- _Task item_: Every entry needs to appear again exactly as written below.

- _Data for review_:
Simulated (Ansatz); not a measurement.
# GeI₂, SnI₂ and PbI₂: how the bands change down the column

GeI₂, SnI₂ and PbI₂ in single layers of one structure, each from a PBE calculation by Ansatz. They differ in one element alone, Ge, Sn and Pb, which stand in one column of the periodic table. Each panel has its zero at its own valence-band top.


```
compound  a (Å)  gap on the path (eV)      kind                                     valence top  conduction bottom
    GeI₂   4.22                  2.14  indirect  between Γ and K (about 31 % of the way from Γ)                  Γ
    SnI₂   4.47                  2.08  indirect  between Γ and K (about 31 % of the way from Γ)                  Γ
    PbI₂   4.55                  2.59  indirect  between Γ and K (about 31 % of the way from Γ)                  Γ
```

- _Worked solution_:
Simulated (Ansatz); not a measurement.
# GeI₂, SnI₂ and PbI₂: how the bands change down the column

GeI₂, SnI₂ and PbI₂ in single layers of one structure, each from a PBE calculation by Ansatz. They differ in one element alone, Ge, Sn and Pb, which stand in one column of the periodic table. Each panel has its zero at its own valence-band top.


```
compound  a (Å)  gap on the path (eV)      kind                                     valence top  conduction bottom
    GeI₂   4.22                  2.14  indirect  between Γ and K (about 31 % of the way from Γ)                  Γ
    SnI₂   4.47                  2.08  indirect  between Γ and K (about 31 % of the way from Γ)                  Γ
    PbI₂   4.55                  2.59  indirect  between Γ and K (about 31 % of the way from Γ)                  Γ
```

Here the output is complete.